Required action: Up to and including the line with "Hydrogen: up to", restate the records below word for word, beginning with their first line.

··· Given data

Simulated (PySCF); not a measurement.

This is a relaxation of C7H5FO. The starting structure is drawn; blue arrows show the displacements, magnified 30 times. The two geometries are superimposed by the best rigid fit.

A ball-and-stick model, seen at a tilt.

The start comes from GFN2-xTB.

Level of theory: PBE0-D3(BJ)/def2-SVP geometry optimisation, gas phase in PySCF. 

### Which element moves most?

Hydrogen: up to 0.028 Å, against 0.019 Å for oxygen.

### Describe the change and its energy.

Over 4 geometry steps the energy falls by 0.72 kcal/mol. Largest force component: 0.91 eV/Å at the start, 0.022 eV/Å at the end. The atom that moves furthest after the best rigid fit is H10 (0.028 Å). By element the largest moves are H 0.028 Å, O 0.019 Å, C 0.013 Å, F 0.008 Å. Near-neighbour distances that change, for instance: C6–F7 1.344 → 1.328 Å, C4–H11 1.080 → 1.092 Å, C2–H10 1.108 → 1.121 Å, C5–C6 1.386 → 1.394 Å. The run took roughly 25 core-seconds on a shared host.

······

Written response:
Simulated (PySCF); not a measurement.

This is a relaxation of C7H5FO. The starting structure is drawn; blue arrows show the displacements, magnified 30 times. The two geometries are superimposed by the best rigid fit.

A ball-and-stick model, seen at a tilt.

The start comes from GFN2-xTB.

Level of theory: PBE0-D3(BJ)/def2-SVP geometry optimisation, gas phase in PySCF. 

### Which element moves most?

Hydrogen: up to 0.028 Å, against 0.019 Å for oxygen.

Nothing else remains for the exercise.